::::::::::

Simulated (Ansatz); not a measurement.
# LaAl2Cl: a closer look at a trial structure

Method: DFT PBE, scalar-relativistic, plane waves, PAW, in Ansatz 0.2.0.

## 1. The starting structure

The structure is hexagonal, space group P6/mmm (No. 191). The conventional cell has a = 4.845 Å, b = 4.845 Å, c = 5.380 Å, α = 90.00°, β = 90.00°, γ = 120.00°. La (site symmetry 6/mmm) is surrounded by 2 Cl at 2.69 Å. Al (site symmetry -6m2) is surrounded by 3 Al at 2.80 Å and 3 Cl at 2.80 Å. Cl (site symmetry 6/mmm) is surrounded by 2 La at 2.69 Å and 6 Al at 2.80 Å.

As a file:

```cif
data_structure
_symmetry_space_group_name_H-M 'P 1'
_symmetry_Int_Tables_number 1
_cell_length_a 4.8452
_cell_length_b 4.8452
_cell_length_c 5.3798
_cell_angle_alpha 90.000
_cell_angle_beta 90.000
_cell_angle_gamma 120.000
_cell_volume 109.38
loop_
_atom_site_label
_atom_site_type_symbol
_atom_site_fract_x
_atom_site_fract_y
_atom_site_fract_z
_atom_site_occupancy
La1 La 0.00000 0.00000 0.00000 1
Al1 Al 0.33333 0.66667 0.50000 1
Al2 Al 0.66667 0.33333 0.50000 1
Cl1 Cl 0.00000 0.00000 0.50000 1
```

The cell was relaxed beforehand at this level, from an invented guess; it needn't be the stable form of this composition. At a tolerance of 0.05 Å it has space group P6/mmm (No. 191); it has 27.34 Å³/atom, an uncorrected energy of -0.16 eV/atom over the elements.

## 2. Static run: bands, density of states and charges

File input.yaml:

::::::::::

Task item –
Please write out exactly the lines from the start of the data through the line that contains "## 2. Static", both ends included, and nothing else.

Answer space –
Simulated (Ansatz); not a measurement.
# LaAl2Cl: a closer look at a trial structure

Method: DFT PBE, scalar-relativistic, plane waves, PAW, in Ansatz 0.2.0.

## 1. The starting structure

The structure is hexagonal, space group P6/mmm (No. 191). The conventional cell has a = 4.845 Å, b = 4.845 Å, c = 5.380 Å, α = 90.00°, β = 90.00°, γ = 120.00°. La (site symmetry 6/mmm) is surrounded by 2 Cl at 2.69 Å. Al (site symmetry -6m2) is surrounded by 3 Al at 2.80 Å and 3 Cl at 2.80 Å. Cl (site symmetry 6/mmm) is surrounded by 2 La at 2.69 Å and 6 Al at 2.80 Å.

As a file:

```cif
data_structure
_symmetry_space_group_name_H-M 'P 1'
_symmetry_Int_Tables_number 1
_cell_length_a 4.8452
_cell_length_b 4.8452
_cell_length_c 5.3798
_cell_angle_alpha 90.000
_cell_angle_beta 90.000
_cell_angle_gamma 120.000
_cell_volume 109.38
loop_
_atom_site_label
_atom_site_type_symbol
_atom_site_fract_x
_atom_site_fract_y
_atom_site_fract_z
_atom_site_occupancy
La1 La 0.00000 0.00000 0.00000 1
Al1 Al 0.33333 0.66667 0.50000 1
Al2 Al 0.66667 0.33333 0.50000 1
Cl1 Cl 0.00000 0.00000 0.50000 1
```

The cell was relaxed beforehand at this level, from an invented guess; it needn't be the stable form of this composition. At a tolerance of 0.05 Å it has space group P6/mmm (No. 191); it has 27.34 Å³/atom, an uncorrected energy of -0.16 eV/atom over the elements.

## 2. Static run: bands, density of states and charges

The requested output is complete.